§ **WORK ITEM**
Print exactly those lines that run from the beginning of the data to the line bearing "### Which sites", inclusive.

§ **PROVIDED MATERIAL**
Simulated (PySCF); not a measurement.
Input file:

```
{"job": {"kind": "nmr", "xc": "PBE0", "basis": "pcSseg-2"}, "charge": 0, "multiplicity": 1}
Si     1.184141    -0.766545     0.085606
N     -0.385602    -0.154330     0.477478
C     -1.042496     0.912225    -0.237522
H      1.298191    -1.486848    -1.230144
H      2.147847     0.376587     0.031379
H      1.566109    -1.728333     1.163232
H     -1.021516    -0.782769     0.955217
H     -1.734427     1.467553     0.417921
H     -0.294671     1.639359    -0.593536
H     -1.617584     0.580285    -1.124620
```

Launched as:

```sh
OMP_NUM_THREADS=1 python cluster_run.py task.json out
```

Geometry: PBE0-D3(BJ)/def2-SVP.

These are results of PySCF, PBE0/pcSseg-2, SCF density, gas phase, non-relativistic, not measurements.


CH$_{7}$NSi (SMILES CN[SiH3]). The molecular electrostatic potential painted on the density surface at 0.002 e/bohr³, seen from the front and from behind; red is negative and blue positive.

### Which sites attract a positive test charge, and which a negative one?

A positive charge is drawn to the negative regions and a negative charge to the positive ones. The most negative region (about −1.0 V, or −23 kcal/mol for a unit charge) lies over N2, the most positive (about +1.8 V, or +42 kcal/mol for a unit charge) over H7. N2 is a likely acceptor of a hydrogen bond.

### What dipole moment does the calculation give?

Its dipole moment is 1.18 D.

§ **EXPECTED ANSWER**
Simulated (PySCF); not a measurement.
Input file:

```
{"job": {"kind": "nmr", "xc": "PBE0", "basis": "pcSseg-2"}, "charge": 0, "multiplicity": 1}
Si     1.184141    -0.766545     0.085606
N     -0.385602    -0.154330     0.477478
C     -1.042496     0.912225    -0.237522
H      1.298191    -1.486848    -1.230144
H      2.147847     0.376587     0.031379
H      1.566109    -1.728333     1.163232
H     -1.021516    -0.782769     0.955217
H     -1.734427     1.467553     0.417921
H     -0.294671     1.639359    -0.593536
H     -1.617584     0.580285    -1.124620
```

Launched as:

```sh
OMP_NUM_THREADS=1 python cluster_run.py task.json out
```

Geometry: PBE0-D3(BJ)/def2-SVP.

These are results of PySCF, PBE0/pcSseg-2, SCF density, gas phase, non-relativistic, not measurements.


CH$_{7}$NSi (SMILES CN[SiH3]). The molecular electrostatic potential painted on the density surface at 0.002 e/bohr³, seen from the front and from behind; red is negative and blue positive.

### Which sites attract a positive test charge, and which a negative one?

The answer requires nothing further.